Task item: In full and word for word, copy the records that follow.

Exercise data:
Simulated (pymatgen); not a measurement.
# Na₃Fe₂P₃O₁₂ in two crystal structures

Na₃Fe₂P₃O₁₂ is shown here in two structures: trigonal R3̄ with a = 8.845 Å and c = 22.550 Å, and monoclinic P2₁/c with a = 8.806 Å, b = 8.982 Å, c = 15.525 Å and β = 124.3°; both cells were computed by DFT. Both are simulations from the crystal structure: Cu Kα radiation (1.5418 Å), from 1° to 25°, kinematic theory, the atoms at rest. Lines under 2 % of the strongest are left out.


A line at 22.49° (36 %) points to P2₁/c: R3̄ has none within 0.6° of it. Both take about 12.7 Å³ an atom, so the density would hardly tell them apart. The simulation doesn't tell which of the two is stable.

Answer section:
Simulated (pymatgen); not a measurement.
# Na₃Fe₂P₃O₁₂ in two crystal structures

Na₃Fe₂P₃O₁₂ is shown here in two structures: trigonal R3̄ with a = 8.845 Å and c = 22.550 Å, and monoclinic P2₁/c with a = 8.806 Å, b = 8.982 Å, c = 15.525 Å and β = 124.3°; both cells were computed by DFT. Both are simulations from the crystal structure: Cu Kα radiation (1.5418 Å), from 1° to 25°, kinematic theory, the atoms at rest. Lines under 2 % of the strongest are left out.


A line at 22.49° (36 %) points to P2₁/c: R3̄ has none within 0.6° of it. Both take about 12.7 Å³ an atom, so the density would hardly tell them apart. The simulation doesn't tell which of the two is stable.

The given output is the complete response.